_____

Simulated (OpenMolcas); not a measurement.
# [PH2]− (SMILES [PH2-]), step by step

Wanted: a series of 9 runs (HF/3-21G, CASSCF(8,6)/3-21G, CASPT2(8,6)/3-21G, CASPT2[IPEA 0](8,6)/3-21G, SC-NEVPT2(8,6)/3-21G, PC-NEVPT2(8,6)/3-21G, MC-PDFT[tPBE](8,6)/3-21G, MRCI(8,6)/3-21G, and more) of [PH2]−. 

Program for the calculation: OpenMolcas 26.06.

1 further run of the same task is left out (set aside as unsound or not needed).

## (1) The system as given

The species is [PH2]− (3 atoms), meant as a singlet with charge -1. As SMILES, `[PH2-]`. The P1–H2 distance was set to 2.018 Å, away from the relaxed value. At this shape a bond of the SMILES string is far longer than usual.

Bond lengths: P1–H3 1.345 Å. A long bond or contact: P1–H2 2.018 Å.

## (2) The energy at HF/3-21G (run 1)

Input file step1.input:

_____

# Required action
Every line above should be written out again exactly as it stands.

# Written response
Simulated (OpenMolcas); not a measurement.
# [PH2]− (SMILES [PH2-]), step by step

Wanted: a series of 9 runs (HF/3-21G, CASSCF(8,6)/3-21G, CASPT2(8,6)/3-21G, CASPT2[IPEA 0](8,6)/3-21G, SC-NEVPT2(8,6)/3-21G, PC-NEVPT2(8,6)/3-21G, MC-PDFT[tPBE](8,6)/3-21G, MRCI(8,6)/3-21G, and more) of [PH2]−. 

Program for the calculation: OpenMolcas 26.06.

1 further run of the same task is left out (set aside as unsound or not needed).

## (1) The system as given

The species is [PH2]− (3 atoms), meant as a singlet with charge -1. As SMILES, `[PH2-]`. The P1–H2 distance was set to 2.018 Å, away from the relaxed value. At this shape a bond of the SMILES string is far longer than usual.

Bond lengths: P1–H3 1.345 Å. A long bond or contact: P1–H2 2.018 Å.

## (2) The energy at HF/3-21G (run 1)

Input file step1.input:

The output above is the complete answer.